:: Action item ::
Print the lines of the data, starting with the first, up to and including the line where "NiSeO₃ in the" appears.

[Opening Dataset extract section]
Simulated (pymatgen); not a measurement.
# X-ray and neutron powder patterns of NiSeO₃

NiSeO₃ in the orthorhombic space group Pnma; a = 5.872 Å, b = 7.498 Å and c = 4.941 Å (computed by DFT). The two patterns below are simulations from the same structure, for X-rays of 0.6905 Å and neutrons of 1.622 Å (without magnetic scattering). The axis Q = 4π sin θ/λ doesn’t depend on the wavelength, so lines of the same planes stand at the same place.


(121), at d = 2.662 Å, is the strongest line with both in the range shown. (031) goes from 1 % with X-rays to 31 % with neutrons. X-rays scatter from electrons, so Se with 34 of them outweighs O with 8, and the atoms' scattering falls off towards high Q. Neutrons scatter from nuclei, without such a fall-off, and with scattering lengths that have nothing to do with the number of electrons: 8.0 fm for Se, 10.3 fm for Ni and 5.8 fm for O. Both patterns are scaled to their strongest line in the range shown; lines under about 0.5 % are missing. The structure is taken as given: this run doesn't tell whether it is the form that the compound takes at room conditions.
[Closing Dataset extract section]

:: Written reply ::
Simulated (pymatgen); not a measurement.
# X-ray and neutron powder patterns of NiSeO₃

NiSeO₃ in the orthorhombic space group Pnma; a = 5.872 Å, b = 7.498 Å and c = 4.941 Å (computed by DFT). The two patterns below are simulations from the same structure, for X-rays of 0.6905 Å and neutrons of 1.622 Å (without magnetic scattering). The axis Q = 4π sin θ/λ doesn’t depend on the wavelength, so lines of the same planes stand at the same place.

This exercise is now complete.